Data extract -
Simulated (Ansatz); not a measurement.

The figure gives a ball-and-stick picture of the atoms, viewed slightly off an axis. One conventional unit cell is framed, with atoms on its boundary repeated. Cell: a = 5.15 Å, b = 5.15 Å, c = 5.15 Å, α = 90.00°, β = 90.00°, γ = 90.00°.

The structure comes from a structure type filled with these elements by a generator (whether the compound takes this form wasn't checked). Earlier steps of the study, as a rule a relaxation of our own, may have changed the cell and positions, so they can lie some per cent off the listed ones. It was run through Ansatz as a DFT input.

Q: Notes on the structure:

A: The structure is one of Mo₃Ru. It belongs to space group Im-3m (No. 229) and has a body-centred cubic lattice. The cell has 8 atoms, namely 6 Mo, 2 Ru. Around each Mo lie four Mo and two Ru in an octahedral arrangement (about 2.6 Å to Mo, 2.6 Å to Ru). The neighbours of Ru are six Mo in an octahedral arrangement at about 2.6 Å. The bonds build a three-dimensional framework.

Required action -
An exact copy of all the material is what is needed.

Answer area -
Simulated (Ansatz); not a measurement.

The figure gives a ball-and-stick picture of the atoms, viewed slightly off an axis. One conventional unit cell is framed, with atoms on its boundary repeated. Cell: a = 5.15 Å, b = 5.15 Å, c = 5.15 Å, α = 90.00°, β = 90.00°, γ = 90.00°.

The structure comes from a structure type filled with these elements by a generator (whether the compound takes this form wasn't checked). Earlier steps of the study, as a rule a relaxation of our own, may have changed the cell and positions, so they can lie some per cent off the listed ones. It was run through Ansatz as a DFT input.

Q: Notes on the structure:

A: The structure is one of Mo₃Ru. It belongs to space group Im-3m (No. 229) and has a body-centred cubic lattice. The cell has 8 atoms, namely 6 Mo, 2 Ru. Around each Mo lie four Mo and two Ru in an octahedral arrangement (about 2.6 Å to Mo, 2.6 Å to Ru). The neighbours of Ru are six Mo in an octahedral arrangement at about 2.6 Å. The bonds build a three-dimensional framework.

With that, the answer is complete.